WORK TASK: Set down the data that follows, exactly and completely.

================================

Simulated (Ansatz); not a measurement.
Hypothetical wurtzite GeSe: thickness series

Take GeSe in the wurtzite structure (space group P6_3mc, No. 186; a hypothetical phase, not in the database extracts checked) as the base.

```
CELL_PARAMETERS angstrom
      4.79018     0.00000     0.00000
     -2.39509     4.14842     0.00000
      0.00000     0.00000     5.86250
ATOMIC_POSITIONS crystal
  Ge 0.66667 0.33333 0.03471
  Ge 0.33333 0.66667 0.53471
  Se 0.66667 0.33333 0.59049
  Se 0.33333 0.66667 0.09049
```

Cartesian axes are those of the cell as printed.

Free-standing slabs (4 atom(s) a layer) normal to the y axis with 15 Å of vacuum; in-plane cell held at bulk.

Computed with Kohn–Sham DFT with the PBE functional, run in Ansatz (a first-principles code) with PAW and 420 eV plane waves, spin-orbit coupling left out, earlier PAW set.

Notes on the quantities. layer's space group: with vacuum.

================================

EXERCISE ANSWER:
Simulated (Ansatz); not a measurement.
Hypothetical wurtzite GeSe: thickness series

Take GeSe in the wurtzite structure (space group P6_3mc, No. 186; a hypothetical phase, not in the database extracts checked) as the base.

```
CELL_PARAMETERS angstrom
      4.79018     0.00000     0.00000
     -2.39509     4.14842     0.00000
      0.00000     0.00000     5.86250
ATOMIC_POSITIONS crystal
  Ge 0.66667 0.33333 0.03471
  Ge 0.33333 0.66667 0.53471
  Se 0.66667 0.33333 0.59049
  Se 0.33333 0.66667 0.09049
```

Cartesian axes are those of the cell as printed.

Free-standing slabs (4 atom(s) a layer) normal to the y axis with 15 Å of vacuum; in-plane cell held at bulk.

Computed with Kohn–Sham DFT with the PBE functional, run in Ansatz (a first-principles code) with PAW and 420 eV plane waves, spin-orbit coupling left out, earlier PAW set.

Notes on the quantities. layer's space group: with vacuum.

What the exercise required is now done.